Every line of the material below must be repeated exactly.

▶ **Data extracts**
#####

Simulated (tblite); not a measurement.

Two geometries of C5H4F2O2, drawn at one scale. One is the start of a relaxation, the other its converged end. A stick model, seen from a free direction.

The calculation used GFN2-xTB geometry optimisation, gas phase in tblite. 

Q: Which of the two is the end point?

#####

▶ **Reply**
Simulated (tblite); not a measurement.

Two geometries of C5H4F2O2, drawn at one scale. One is the start of a relaxation, the other its converged end. A stick model, seen from a free direction.

The calculation used GFN2-xTB geometry optimisation, gas phase in tblite. 

Q: Which of the two is the end point?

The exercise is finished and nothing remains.